EXTRACTED DATA =>
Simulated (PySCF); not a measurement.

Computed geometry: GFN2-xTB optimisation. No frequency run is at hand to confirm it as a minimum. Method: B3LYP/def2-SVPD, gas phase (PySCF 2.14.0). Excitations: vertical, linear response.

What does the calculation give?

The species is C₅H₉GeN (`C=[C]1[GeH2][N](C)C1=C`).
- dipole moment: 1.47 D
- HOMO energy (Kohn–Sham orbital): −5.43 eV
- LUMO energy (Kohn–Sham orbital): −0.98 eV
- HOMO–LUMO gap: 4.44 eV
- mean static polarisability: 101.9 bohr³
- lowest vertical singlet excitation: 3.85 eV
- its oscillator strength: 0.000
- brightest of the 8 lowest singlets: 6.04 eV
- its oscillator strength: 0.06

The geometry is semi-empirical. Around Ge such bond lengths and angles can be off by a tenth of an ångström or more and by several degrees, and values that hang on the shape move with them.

WORK INSTRUCTION => Only the lines above starting at the line that holds "- dipole moment: 1.47 D" and ending at the line that holds "- its oscillator strength: 0.06" are to be repeated, exactly and in full.

YOUR RESPONSE =>
- dipole moment: 1.47 D
- HOMO energy (Kohn–Sham orbital): −5.43 eV
- LUMO energy (Kohn–Sham orbital): −0.98 eV
- HOMO–LUMO gap: 4.44 eV
- mean static polarisability: 101.9 bohr³
- lowest vertical singlet excitation: 3.85 eV
- its oscillator strength: 0.000
- brightest of the 8 lowest singlets: 6.04 eV
- its oscillator strength: 0.06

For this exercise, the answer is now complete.